## REQUIREMENT:
All of the data needs to come back exactly as written.

## PROVIDED MATERIAL:
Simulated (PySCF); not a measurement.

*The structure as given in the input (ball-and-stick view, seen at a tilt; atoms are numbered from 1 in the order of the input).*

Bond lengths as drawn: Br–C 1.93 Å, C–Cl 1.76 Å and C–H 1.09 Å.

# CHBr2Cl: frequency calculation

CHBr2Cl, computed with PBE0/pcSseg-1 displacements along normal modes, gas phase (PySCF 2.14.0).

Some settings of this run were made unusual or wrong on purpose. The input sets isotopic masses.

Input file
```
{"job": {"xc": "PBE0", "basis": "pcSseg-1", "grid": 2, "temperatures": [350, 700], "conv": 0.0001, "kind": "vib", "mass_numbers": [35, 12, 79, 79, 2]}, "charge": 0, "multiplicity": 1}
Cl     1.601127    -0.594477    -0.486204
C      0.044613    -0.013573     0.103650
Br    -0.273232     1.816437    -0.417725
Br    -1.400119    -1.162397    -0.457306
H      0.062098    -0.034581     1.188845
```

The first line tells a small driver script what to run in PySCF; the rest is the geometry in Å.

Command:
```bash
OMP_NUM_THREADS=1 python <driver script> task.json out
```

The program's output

## TASK OUTPUT:
Simulated (PySCF); not a measurement.

*The structure as given in the input (ball-and-stick view, seen at a tilt; atoms are numbered from 1 in the order of the input).*

Bond lengths as drawn: Br–C 1.93 Å, C–Cl 1.76 Å and C–H 1.09 Å.

# CHBr2Cl: frequency calculation

CHBr2Cl, computed with PBE0/pcSseg-1 displacements along normal modes, gas phase (PySCF 2.14.0).

Some settings of this run were made unusual or wrong on purpose. The input sets isotopic masses.

Input file
```
{"job": {"xc": "PBE0", "basis": "pcSseg-1", "grid": 2, "temperatures": [350, 700], "conv": 0.0001, "kind": "vib", "mass_numbers": [35, 12, 79, 79, 2]}, "charge": 0, "multiplicity": 1}
Cl     1.601127    -0.594477    -0.486204
C      0.044613    -0.013573     0.103650
Br    -0.273232     1.816437    -0.417725
Br    -1.400119    -1.162397    -0.457306
H      0.062098    -0.034581     1.188845
```

The first line tells a small driver script what to run in PySCF; the rest is the geometry in Å.

Command:
```bash
OMP_NUM_THREADS=1 python <driver script> task.json out
```

The program's output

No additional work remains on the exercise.